:: INFORMATION SUPPLIED

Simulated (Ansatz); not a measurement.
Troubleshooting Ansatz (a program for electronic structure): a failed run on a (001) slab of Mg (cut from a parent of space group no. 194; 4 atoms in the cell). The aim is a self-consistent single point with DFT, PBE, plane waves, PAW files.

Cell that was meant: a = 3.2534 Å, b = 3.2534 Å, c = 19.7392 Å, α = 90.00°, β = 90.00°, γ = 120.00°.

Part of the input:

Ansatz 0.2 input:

::::

## WORK ORDER
All of the records above should be copied exactly.

## TASK ANSWER
Simulated (Ansatz); not a measurement.
Troubleshooting Ansatz (a program for electronic structure): a failed run on a (001) slab of Mg (cut from a parent of space group no. 194; 4 atoms in the cell). The aim is a self-consistent single point with DFT, PBE, plane waves, PAW files.

Cell that was meant: a = 3.2534 Å, b = 3.2534 Å, c = 19.7392 Å, α = 90.00°, β = 90.00°, γ = 120.00°.

Part of the input:

Ansatz 0.2 input:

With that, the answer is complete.